▸ Provided material:
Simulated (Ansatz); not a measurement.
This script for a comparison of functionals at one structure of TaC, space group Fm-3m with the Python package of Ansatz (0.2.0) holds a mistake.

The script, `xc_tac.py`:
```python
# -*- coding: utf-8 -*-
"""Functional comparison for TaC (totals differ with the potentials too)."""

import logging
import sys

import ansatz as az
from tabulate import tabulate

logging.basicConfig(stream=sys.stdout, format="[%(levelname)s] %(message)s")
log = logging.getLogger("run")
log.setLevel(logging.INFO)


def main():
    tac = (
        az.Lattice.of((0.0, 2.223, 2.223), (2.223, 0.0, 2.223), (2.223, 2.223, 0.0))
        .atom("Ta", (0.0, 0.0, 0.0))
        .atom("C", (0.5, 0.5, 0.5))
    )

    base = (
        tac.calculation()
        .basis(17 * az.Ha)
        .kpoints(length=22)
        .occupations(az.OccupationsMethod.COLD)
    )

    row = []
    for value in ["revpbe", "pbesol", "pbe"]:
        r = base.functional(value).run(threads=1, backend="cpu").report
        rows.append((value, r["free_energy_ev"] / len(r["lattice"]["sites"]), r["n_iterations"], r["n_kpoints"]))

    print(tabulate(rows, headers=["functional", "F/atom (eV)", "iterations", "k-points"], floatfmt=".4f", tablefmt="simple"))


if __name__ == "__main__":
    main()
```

▸ Activity: Write out the entries verbatim, all of them.

▸ Your response:
Simulated (Ansatz); not a measurement.
This script for a comparison of functionals at one structure of TaC, space group Fm-3m with the Python package of Ansatz (0.2.0) holds a mistake.

The script, `xc_tac.py`:
```python
# -*- coding: utf-8 -*-
"""Functional comparison for TaC (totals differ with the potentials too)."""

import logging
import sys

import ansatz as az
from tabulate import tabulate

logging.basicConfig(stream=sys.stdout, format="[%(levelname)s] %(message)s")
log = logging.getLogger("run")
log.setLevel(logging.INFO)


def main():
    tac = (
        az.Lattice.of((0.0, 2.223, 2.223), (2.223, 0.0, 2.223), (2.223, 2.223, 0.0))
        .atom("Ta", (0.0, 0.0, 0.0))
        .atom("C", (0.5, 0.5, 0.5))
    )

    base = (
        tac.calculation()
        .basis(17 * az.Ha)
        .kpoints(length=22)
        .occupations(az.OccupationsMethod.COLD)
    )

    row = []
    for value in ["revpbe", "pbesol", "pbe"]:
        r = base.functional(value).run(threads=1, backend="cpu").report
        rows.append((value, r["free_energy_ev"] / len(r["lattice"]["sites"]), r["n_iterations"], r["n_kpoints"]))

    print(tabulate(rows, headers=["functional", "F/atom (eV)", "iterations", "k-points"], floatfmt=".4f", tablefmt="simple"))


if __name__ == "__main__":
    main()
```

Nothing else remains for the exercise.